EXTRACTED ENTRIES:
+---+

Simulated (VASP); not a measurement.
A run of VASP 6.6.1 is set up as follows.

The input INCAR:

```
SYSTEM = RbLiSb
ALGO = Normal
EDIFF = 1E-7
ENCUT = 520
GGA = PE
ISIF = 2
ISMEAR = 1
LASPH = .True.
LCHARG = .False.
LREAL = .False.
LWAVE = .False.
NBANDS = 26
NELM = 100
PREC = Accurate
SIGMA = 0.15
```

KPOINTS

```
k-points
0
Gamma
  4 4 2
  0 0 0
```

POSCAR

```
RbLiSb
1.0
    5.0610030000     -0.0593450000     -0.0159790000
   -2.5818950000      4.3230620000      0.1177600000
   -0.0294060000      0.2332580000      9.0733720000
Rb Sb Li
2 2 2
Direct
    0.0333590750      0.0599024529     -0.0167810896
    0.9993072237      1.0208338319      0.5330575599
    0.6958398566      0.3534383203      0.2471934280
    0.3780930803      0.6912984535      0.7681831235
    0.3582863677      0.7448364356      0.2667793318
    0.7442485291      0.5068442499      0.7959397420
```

+---+

BRIEF: Nothing should be left out. Reproduce all the entries precisely.

TASK RESPONSE:
Simulated (VASP); not a measurement.
A run of VASP 6.6.1 is set up as follows.

The input INCAR:

```
SYSTEM = RbLiSb
ALGO = Normal
EDIFF = 1E-7
ENCUT = 520
GGA = PE
ISIF = 2
ISMEAR = 1
LASPH = .True.
LCHARG = .False.
LREAL = .False.
LWAVE = .False.
NBANDS = 26
NELM = 100
PREC = Accurate
SIGMA = 0.15
```

KPOINTS

```
k-points
0
Gamma
  4 4 2
  0 0 0
```

POSCAR

```
RbLiSb
1.0
    5.0610030000     -0.0593450000     -0.0159790000
   -2.5818950000      4.3230620000      0.1177600000
   -0.0294060000      0.2332580000      9.0733720000
Rb Sb Li
2 2 2
Direct
    0.0333590750      0.0599024529     -0.0167810896
    0.9993072237      1.0208338319      0.5330575599
    0.6958398566      0.3534383203      0.2471934280
    0.3780930803      0.6912984535      0.7681831235
    0.3582863677      0.7448364356      0.2667793318
    0.7442485291      0.5068442499      0.7959397420
```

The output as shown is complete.